------------------------------------------------------------

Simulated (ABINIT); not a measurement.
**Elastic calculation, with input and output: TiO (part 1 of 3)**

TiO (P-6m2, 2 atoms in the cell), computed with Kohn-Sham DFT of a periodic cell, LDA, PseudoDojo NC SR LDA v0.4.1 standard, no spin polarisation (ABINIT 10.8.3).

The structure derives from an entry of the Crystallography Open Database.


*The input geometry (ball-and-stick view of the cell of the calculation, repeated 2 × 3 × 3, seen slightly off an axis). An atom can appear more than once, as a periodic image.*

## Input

------------------------------------------------------------

_ACTIVITY_
There is a line with "TiO (P-6m2, 2" and a line with "a periodic image.*" above. Copy exactly those two lines and all lines between them, with nothing else.

_EXERCISE RESULT_
TiO (P-6m2, 2 atoms in the cell), computed with Kohn-Sham DFT of a periodic cell, LDA, PseudoDojo NC SR LDA v0.4.1 standard, no spin polarisation (ABINIT 10.8.3).

The structure derives from an entry of the Crystallography Open Database.


*The input geometry (ball-and-stick view of the cell of the calculation, repeated 2 × 3 × 3, seen slightly off an axis). An atom can appear more than once, as a periodic image.*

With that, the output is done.